Restate, word for word, the lines from the opening line of the data through the line containing "A: -205 meV", both included, and nothing else.

━━━━━ ENTRIES PROVIDED

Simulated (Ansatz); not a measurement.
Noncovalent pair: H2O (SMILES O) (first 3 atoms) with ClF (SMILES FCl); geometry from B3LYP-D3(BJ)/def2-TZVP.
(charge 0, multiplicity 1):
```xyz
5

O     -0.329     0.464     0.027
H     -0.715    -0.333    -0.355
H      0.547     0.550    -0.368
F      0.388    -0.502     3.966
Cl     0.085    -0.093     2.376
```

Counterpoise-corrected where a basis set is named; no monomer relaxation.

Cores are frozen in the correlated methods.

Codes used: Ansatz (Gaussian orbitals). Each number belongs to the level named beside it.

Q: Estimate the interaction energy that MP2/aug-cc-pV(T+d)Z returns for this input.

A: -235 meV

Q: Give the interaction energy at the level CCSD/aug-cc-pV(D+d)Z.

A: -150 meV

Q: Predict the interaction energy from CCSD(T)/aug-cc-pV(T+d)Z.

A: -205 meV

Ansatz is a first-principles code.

━━━━━━━━━━

- _WRITTEN RESPONSE_
Simulated (Ansatz); not a measurement.
Noncovalent pair: H2O (SMILES O) (first 3 atoms) with ClF (SMILES FCl); geometry from B3LYP-D3(BJ)/def2-TZVP.
(charge 0, multiplicity 1):
```xyz
5

O     -0.329     0.464     0.027
H     -0.715    -0.333    -0.355
H      0.547     0.550    -0.368
F      0.388    -0.502     3.966
Cl     0.085    -0.093     2.376
```

Counterpoise-corrected where a basis set is named; no monomer relaxation.

Cores are frozen in the correlated methods.

Codes used: Ansatz (Gaussian orbitals). Each number belongs to the level named beside it.

Q: Estimate the interaction energy that MP2/aug-cc-pV(T+d)Z returns for this input.

A: -235 meV

Q: Give the interaction energy at the level CCSD/aug-cc-pV(D+d)Z.

A: -150 meV

Q: Predict the interaction energy from CCSD(T)/aug-cc-pV(T+d)Z.

A: -205 meV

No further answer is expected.